ACTIVITY ▸
Output the listing exactly, leaving out no line.

● ● ● ●

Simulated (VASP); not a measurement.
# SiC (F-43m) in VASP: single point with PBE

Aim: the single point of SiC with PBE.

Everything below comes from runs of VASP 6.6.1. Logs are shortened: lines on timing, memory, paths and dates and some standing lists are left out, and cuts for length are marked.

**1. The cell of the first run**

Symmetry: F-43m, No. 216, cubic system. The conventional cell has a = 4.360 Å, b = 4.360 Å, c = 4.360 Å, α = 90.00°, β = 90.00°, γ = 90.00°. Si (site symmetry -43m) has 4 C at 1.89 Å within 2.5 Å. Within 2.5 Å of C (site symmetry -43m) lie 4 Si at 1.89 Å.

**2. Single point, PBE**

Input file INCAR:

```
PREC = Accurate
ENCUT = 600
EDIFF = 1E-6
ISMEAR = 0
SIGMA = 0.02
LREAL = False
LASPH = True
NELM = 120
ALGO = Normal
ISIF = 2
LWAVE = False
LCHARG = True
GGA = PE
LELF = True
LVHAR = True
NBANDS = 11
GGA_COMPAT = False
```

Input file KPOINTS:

● ● ● ●

TASK SOLUTION ▸
Simulated (VASP); not a measurement.
# SiC (F-43m) in VASP: single point with PBE

Aim: the single point of SiC with PBE.

Everything below comes from runs of VASP 6.6.1. Logs are shortened: lines on timing, memory, paths and dates and some standing lists are left out, and cuts for length are marked.

**1. The cell of the first run**

Symmetry: F-43m, No. 216, cubic system. The conventional cell has a = 4.360 Å, b = 4.360 Å, c = 4.360 Å, α = 90.00°, β = 90.00°, γ = 90.00°. Si (site symmetry -43m) has 4 C at 1.89 Å within 2.5 Å. Within 2.5 Å of C (site symmetry -43m) lie 4 Si at 1.89 Å.

**2. Single point, PBE**

Input file INCAR:

```
PREC = Accurate
ENCUT = 600
EDIFF = 1E-6
ISMEAR = 0
SIGMA = 0.02
LREAL = False
LASPH = True
NELM = 120
ALGO = Normal
ISIF = 2
LWAVE = False
LCHARG = True
GGA = PE
LELF = True
LVHAR = True
NBANDS = 11
GGA_COMPAT = False
```

Input file KPOINTS:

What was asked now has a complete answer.